◆ WORK ITEM: Copy each line below without leaving any out.

====== DATA LISTING ======

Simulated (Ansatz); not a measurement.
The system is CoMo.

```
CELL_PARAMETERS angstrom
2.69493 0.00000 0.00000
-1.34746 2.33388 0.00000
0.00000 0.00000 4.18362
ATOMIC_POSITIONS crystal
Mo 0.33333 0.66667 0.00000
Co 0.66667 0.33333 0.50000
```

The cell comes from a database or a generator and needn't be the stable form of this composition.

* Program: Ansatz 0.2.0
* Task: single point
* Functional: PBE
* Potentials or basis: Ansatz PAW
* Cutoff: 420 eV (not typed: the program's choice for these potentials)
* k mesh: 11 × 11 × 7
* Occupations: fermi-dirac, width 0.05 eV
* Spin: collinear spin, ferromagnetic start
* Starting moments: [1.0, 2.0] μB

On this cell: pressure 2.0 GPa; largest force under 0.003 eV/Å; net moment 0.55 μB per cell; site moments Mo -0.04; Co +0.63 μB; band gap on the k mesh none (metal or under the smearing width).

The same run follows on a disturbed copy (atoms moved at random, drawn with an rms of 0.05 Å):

======

◆ WRITTEN SOLUTION:
Simulated (Ansatz); not a measurement.
The system is CoMo.

```
CELL_PARAMETERS angstrom
2.69493 0.00000 0.00000
-1.34746 2.33388 0.00000
0.00000 0.00000 4.18362
ATOMIC_POSITIONS crystal
Mo 0.33333 0.66667 0.00000
Co 0.66667 0.33333 0.50000
```

The cell comes from a database or a generator and needn't be the stable form of this composition.

* Program: Ansatz 0.2.0
* Task: single point
* Functional: PBE
* Potentials or basis: Ansatz PAW
* Cutoff: 420 eV (not typed: the program's choice for these potentials)
* k mesh: 11 × 11 × 7
* Occupations: fermi-dirac, width 0.05 eV
* Spin: collinear spin, ferromagnetic start
* Starting moments: [1.0, 2.0] μB

On this cell: pressure 2.0 GPa; largest force under 0.003 eV/Å; net moment 0.55 μB per cell; site moments Mo -0.04; Co +0.63 μB; band gap on the k mesh none (metal or under the smearing width).

The same run follows on a disturbed copy (atoms moved at random, drawn with an rms of 0.05 Å):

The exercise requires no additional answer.